==== Supplied information
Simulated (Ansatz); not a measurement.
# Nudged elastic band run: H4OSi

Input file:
========

*Task item:*
Output exactly the span of lines beginning at the first line of the records and ending at the line that holds "# Nudged elastic band run: H4OSi", inclusive, with no other text.

*Written reply:*
Simulated (Ansatz); not a measurement.
# Nudged elastic band run: H4OSi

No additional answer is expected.